» LISTED RECORDS
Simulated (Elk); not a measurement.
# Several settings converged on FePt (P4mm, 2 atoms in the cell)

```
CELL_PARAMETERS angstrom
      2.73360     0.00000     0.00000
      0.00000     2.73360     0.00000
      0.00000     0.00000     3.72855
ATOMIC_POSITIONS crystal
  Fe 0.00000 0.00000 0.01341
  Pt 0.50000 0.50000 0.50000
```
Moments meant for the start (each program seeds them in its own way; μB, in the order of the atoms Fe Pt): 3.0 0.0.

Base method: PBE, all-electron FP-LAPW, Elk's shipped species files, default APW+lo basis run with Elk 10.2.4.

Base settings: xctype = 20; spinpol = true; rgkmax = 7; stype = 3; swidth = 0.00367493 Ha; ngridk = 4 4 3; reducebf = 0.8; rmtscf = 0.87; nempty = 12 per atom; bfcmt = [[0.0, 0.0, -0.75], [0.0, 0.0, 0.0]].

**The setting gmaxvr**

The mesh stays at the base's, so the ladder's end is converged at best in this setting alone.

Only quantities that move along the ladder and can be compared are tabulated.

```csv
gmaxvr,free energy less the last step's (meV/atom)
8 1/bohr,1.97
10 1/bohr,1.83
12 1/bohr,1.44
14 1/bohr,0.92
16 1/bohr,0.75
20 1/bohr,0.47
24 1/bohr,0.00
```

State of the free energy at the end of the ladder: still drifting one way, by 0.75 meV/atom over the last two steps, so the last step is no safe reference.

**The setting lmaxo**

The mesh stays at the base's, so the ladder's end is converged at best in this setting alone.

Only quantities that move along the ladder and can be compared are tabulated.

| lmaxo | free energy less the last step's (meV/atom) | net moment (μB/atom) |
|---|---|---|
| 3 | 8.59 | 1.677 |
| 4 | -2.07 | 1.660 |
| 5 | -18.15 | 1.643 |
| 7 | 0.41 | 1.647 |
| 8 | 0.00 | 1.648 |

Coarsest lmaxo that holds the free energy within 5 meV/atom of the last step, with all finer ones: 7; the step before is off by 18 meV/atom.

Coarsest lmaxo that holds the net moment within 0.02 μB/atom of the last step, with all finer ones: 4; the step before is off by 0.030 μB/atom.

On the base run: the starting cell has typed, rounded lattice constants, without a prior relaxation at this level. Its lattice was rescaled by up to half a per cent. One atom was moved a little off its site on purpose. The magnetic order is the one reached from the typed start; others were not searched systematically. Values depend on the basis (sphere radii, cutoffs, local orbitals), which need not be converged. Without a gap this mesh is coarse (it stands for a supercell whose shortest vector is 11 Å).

» EXERCISE
Begin with the first line of the records and reproduce each line as is, ending with the line that holds "Base method: PBE, all-electron".

» WRITTEN SOLUTION
Simulated (Elk); not a measurement.
# Several settings converged on FePt (P4mm, 2 atoms in the cell)

```
CELL_PARAMETERS angstrom
      2.73360     0.00000     0.00000
      0.00000     2.73360     0.00000
      0.00000     0.00000     3.72855
ATOMIC_POSITIONS crystal
  Fe 0.00000 0.00000 0.01341
  Pt 0.50000 0.50000 0.50000
```
Moments meant for the start (each program seeds them in its own way; μB, in the order of the atoms Fe Pt): 3.0 0.0.

Base method: PBE, all-electron FP-LAPW, Elk's shipped species files, default APW+lo basis run with Elk 10.2.4.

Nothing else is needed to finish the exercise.